Entries shown:
___

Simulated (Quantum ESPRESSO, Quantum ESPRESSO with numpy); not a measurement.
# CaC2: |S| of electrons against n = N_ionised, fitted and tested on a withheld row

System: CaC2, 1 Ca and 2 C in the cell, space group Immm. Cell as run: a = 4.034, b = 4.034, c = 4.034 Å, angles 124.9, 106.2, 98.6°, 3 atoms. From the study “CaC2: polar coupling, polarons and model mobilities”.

___

Assigned task: For every line of the listing, produce an identical copy.

Written response:
Simulated (Quantum ESPRESSO, Quantum ESPRESSO with numpy); not a measurement.
# CaC2: |S| of electrons against n = N_ionised, fitted and tested on a withheld row

System: CaC2, 1 Ca and 2 C in the cell, space group Immm. Cell as run: a = 4.034, b = 4.034, c = 4.034 Å, angles 124.9, 106.2, 98.6°, 3 atoms. From the study “CaC2: polar coupling, polarons and model mobilities”.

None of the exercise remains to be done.